### Information shown
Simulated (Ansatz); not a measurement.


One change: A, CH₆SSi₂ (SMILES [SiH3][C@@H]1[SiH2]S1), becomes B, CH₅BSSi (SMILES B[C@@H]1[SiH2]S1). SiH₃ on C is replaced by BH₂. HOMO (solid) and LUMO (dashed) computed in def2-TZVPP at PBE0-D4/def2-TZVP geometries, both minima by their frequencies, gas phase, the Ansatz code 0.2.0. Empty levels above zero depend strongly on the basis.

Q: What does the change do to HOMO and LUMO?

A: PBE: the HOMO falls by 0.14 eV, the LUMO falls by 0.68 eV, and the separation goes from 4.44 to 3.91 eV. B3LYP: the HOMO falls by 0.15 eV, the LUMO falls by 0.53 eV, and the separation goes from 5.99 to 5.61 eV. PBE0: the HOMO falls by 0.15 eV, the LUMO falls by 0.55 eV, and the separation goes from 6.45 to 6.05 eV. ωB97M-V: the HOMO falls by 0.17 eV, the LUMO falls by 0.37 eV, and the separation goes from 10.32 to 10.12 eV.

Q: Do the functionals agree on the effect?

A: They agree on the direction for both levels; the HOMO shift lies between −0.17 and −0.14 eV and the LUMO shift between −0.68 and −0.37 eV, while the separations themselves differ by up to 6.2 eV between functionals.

### Work order
Write out every record exactly as it appears above.

### Task solution
Simulated (Ansatz); not a measurement.


One change: A, CH₆SSi₂ (SMILES [SiH3][C@@H]1[SiH2]S1), becomes B, CH₅BSSi (SMILES B[C@@H]1[SiH2]S1). SiH₃ on C is replaced by BH₂. HOMO (solid) and LUMO (dashed) computed in def2-TZVPP at PBE0-D4/def2-TZVP geometries, both minima by their frequencies, gas phase, the Ansatz code 0.2.0. Empty levels above zero depend strongly on the basis.

Q: What does the change do to HOMO and LUMO?

A: PBE: the HOMO falls by 0.14 eV, the LUMO falls by 0.68 eV, and the separation goes from 4.44 to 3.91 eV. B3LYP: the HOMO falls by 0.15 eV, the LUMO falls by 0.53 eV, and the separation goes from 5.99 to 5.61 eV. PBE0: the HOMO falls by 0.15 eV, the LUMO falls by 0.55 eV, and the separation goes from 6.45 to 6.05 eV. ωB97M-V: the HOMO falls by 0.17 eV, the LUMO falls by 0.37 eV, and the separation goes from 10.32 to 10.12 eV.

Q: Do the functionals agree on the effect?

A: They agree on the direction for both levels; the HOMO shift lies between −0.17 and −0.14 eV and the LUMO shift between −0.68 and −0.37 eV, while the separations themselves differ by up to 6.2 eV between functionals.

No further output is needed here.